### WORK ITEM
All lines between the start of the listing below and the line containing "Standard-state values (1", inclusive, must be repeated exactly.

____________________

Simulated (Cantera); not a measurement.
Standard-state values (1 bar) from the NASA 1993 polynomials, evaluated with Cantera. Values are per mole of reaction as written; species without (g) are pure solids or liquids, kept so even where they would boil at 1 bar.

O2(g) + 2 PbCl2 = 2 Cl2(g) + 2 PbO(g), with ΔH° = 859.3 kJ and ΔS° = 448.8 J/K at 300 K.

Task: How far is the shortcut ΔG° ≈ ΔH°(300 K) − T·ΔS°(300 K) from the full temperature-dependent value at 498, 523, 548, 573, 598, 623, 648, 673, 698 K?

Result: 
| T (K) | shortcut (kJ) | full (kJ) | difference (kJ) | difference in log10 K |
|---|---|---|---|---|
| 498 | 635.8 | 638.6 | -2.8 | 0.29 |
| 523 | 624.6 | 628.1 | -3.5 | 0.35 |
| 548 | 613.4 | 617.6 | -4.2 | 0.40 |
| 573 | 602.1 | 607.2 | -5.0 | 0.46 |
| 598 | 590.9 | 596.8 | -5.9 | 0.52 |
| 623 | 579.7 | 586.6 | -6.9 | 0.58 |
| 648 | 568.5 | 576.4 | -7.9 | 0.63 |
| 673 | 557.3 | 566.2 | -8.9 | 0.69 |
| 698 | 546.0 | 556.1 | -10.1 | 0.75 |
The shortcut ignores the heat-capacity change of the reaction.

____________________

### EXPECTED ANSWER
Simulated (Cantera); not a measurement.
Standard-state values (1 bar) from the NASA 1993 polynomials, evaluated with Cantera. Values are per mole of reaction as written; species without (g) are pure solids or liquids, kept so even where they would boil at 1 bar.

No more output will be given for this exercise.